Here the whole listing must be retyped exactly, with no line omitted.

--- START ---

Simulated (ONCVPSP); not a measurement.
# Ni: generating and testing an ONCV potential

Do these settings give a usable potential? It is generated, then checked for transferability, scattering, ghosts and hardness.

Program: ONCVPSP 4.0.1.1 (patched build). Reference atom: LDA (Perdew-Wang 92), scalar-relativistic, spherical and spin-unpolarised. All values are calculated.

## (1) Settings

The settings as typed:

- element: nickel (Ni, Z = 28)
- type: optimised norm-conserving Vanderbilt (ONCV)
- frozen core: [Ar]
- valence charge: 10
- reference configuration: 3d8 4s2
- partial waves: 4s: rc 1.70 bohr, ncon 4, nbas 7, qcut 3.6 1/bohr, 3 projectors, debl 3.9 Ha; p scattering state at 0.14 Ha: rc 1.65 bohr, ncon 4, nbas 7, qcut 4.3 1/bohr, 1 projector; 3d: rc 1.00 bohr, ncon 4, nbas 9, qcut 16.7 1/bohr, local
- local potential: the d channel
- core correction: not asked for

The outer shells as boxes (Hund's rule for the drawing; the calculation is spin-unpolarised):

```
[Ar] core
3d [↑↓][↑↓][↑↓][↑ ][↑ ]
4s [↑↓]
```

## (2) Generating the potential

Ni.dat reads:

--- END ---

▶ _TASK ANSWER_
Simulated (ONCVPSP); not a measurement.
# Ni: generating and testing an ONCV potential

Do these settings give a usable potential? It is generated, then checked for transferability, scattering, ghosts and hardness.

Program: ONCVPSP 4.0.1.1 (patched build). Reference atom: LDA (Perdew-Wang 92), scalar-relativistic, spherical and spin-unpolarised. All values are calculated.

## (1) Settings

The settings as typed:

- element: nickel (Ni, Z = 28)
- type: optimised norm-conserving Vanderbilt (ONCV)
- frozen core: [Ar]
- valence charge: 10
- reference configuration: 3d8 4s2
- partial waves: 4s: rc 1.70 bohr, ncon 4, nbas 7, qcut 3.6 1/bohr, 3 projectors, debl 3.9 Ha; p scattering state at 0.14 Ha: rc 1.65 bohr, ncon 4, nbas 7, qcut 4.3 1/bohr, 1 projector; 3d: rc 1.00 bohr, ncon 4, nbas 9, qcut 16.7 1/bohr, local
- local potential: the d channel
- core correction: not asked for

The outer shells as boxes (Hund's rule for the drawing; the calculation is spin-unpolarised):

```
[Ar] core
3d [↑↓][↑↓][↑↓][↑ ][↑ ]
4s [↑↓]
```

## (2) Generating the potential

Ni.dat reads:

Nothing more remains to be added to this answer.